ASSIGNMENT: What is needed here is a verbatim copy of the records that follow.

DATASET EXTRACT:
▼▼▼

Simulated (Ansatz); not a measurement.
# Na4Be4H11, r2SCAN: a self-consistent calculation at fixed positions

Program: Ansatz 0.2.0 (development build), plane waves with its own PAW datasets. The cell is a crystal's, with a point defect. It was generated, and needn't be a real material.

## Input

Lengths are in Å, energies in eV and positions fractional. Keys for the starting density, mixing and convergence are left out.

▲▲▲

TASK SOLUTION:
Simulated (Ansatz); not a measurement.
# Na4Be4H11, r2SCAN: a self-consistent calculation at fixed positions

Program: Ansatz 0.2.0 (development build), plane waves with its own PAW datasets. The cell is a crystal's, with a point defect. It was generated, and needn't be a real material.

## Input

Lengths are in Å, energies in eV and positions fractional. Keys for the starting density, mixing and convergence are left out.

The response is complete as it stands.